------ Available data
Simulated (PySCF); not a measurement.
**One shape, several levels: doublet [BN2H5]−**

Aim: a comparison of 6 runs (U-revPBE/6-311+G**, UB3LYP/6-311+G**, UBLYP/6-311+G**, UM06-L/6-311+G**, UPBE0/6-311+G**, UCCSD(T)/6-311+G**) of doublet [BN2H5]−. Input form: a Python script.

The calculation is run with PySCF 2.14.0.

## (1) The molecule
------------

### Work order
Could you return every record above exactly as written?

### Result
Simulated (PySCF); not a measurement.
**One shape, several levels: doublet [BN2H5]−**

Aim: a comparison of 6 runs (U-revPBE/6-311+G**, UB3LYP/6-311+G**, UBLYP/6-311+G**, UM06-L/6-311+G**, UPBE0/6-311+G**, UCCSD(T)/6-311+G**) of doublet [BN2H5]−. Input form: a Python script.

The calculation is run with PySCF 2.14.0.

## (1) The molecule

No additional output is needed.